Stored data:
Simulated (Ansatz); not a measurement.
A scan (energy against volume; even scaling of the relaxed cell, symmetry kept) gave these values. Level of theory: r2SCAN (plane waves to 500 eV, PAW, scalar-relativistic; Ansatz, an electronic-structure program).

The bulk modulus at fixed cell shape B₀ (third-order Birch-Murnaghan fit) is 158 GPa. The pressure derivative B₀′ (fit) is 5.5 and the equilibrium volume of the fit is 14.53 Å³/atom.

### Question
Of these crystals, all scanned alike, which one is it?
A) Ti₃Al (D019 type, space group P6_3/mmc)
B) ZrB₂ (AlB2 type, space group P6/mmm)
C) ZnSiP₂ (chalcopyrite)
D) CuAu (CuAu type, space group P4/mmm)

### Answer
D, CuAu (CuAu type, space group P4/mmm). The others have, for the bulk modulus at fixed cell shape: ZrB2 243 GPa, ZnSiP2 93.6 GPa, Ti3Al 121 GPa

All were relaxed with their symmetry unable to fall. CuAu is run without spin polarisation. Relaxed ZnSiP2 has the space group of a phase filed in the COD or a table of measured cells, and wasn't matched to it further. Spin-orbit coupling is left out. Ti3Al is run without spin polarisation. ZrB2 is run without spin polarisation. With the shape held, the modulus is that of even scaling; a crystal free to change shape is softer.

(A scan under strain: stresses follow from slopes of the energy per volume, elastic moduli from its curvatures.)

Assignment: The first line of the entries above marks where to begin; repeat each line exactly through the one that contains "All were relaxed", and include that line.

Answer space:
Simulated (Ansatz); not a measurement.
A scan (energy against volume; even scaling of the relaxed cell, symmetry kept) gave these values. Level of theory: r2SCAN (plane waves to 500 eV, PAW, scalar-relativistic; Ansatz, an electronic-structure program).

The bulk modulus at fixed cell shape B₀ (third-order Birch-Murnaghan fit) is 158 GPa. The pressure derivative B₀′ (fit) is 5.5 and the equilibrium volume of the fit is 14.53 Å³/atom.

### Question
Of these crystals, all scanned alike, which one is it?
A) Ti₃Al (D019 type, space group P6_3/mmc)
B) ZrB₂ (AlB2 type, space group P6/mmm)
C) ZnSiP₂ (chalcopyrite)
D) CuAu (CuAu type, space group P4/mmm)

### Answer
D, CuAu (CuAu type, space group P4/mmm). The others have, for the bulk modulus at fixed cell shape: ZrB2 243 GPa, ZnSiP2 93.6 GPa, Ti3Al 121 GPa

All were relaxed with their symmetry unable to fall. CuAu is run without spin polarisation. Relaxed ZnSiP2 has the space group of a phase filed in the COD or a table of measured cells, and wasn't matched to it further. Spin-orbit coupling is left out. Ti3Al is run without spin polarisation. ZrB2 is run without spin polarisation. With the shape held, the modulus is that of even scaling; a crystal free to change shape is softer.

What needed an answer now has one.